_EXERCISE_
The lines to extract run from the first line of the entries through the line that contains "VASP ran on this input."; reproduce exactly those lines and no others.

*** SUPPLIED MATERIAL

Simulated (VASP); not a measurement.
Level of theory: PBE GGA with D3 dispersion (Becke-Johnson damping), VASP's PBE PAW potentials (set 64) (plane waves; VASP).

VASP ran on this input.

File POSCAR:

******

_TASK SOLUTION_
Simulated (VASP); not a measurement.
Level of theory: PBE GGA with D3 dispersion (Becke-Johnson damping), VASP's PBE PAW potentials (set 64) (plane waves; VASP).

VASP ran on this input.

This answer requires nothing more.